> **TASK ITEM**
For this exercise, return all the data exactly as it stands.

** PROVIDED MATERIAL follows **

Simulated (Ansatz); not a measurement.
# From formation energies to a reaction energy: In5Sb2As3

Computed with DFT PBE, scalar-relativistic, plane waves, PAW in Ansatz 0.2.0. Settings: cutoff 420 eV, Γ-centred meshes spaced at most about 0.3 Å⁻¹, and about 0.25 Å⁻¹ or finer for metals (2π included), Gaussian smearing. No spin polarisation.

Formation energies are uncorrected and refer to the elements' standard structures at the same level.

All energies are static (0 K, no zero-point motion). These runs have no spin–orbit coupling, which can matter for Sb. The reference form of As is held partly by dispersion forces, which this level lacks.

** End of PROVIDED MATERIAL **

> **RESPONSE**
Simulated (Ansatz); not a measurement.
# From formation energies to a reaction energy: In5Sb2As3

Computed with DFT PBE, scalar-relativistic, plane waves, PAW in Ansatz 0.2.0. Settings: cutoff 420 eV, Γ-centred meshes spaced at most about 0.3 Å⁻¹, and about 0.25 Å⁻¹ or finer for metals (2π included), Gaussian smearing. No spin polarisation.

Formation energies are uncorrected and refer to the elements' standard structures at the same level.

All energies are static (0 K, no zero-point motion). These runs have no spin–orbit coupling, which can matter for Sb. The reference form of As is held partly by dispersion forces, which this level lacks.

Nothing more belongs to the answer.